Dataset entries:
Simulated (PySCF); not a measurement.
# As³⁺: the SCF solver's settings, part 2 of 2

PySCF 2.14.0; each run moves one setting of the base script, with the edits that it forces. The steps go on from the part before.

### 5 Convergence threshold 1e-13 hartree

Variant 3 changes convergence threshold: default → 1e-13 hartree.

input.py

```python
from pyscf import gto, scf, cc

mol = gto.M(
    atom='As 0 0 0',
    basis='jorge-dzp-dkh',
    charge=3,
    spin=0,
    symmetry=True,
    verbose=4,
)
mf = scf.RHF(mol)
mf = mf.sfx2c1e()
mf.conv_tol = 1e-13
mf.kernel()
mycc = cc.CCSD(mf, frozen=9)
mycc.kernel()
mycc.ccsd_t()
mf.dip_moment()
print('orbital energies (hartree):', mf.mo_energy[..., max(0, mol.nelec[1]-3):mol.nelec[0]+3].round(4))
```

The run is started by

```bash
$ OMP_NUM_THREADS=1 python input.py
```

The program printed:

Action item: A verbatim transcription of all the entries above is required.

Exercise result:
Simulated (PySCF); not a measurement.
# As³⁺: the SCF solver's settings, part 2 of 2

PySCF 2.14.0; each run moves one setting of the base script, with the edits that it forces. The steps go on from the part before.

### 5 Convergence threshold 1e-13 hartree

Variant 3 changes convergence threshold: default → 1e-13 hartree.

input.py

```python
from pyscf import gto, scf, cc

mol = gto.M(
    atom='As 0 0 0',
    basis='jorge-dzp-dkh',
    charge=3,
    spin=0,
    symmetry=True,
    verbose=4,
)
mf = scf.RHF(mol)
mf = mf.sfx2c1e()
mf.conv_tol = 1e-13
mf.kernel()
mycc = cc.CCSD(mf, frozen=9)
mycc.kernel()
mycc.ccsd_t()
mf.dip_moment()
print('orbital energies (hartree):', mf.mo_energy[..., max(0, mol.nelec[1]-3):mol.nelec[0]+3].round(4))
```

The run is started by

```bash
$ OMP_NUM_THREADS=1 python input.py
```

The program printed:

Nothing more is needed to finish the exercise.